#### TASK ITEM:
Set the data down again so that every line matches exactly.

**** ENTRIES SHOWN ****
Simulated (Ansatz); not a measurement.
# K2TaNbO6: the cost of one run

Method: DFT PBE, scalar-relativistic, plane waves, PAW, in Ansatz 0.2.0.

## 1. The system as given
****

#### EXERCISE SOLUTION:
Simulated (Ansatz); not a measurement.
# K2TaNbO6: the cost of one run

Method: DFT PBE, scalar-relativistic, plane waves, PAW, in Ansatz 0.2.0.

## 1. The system as given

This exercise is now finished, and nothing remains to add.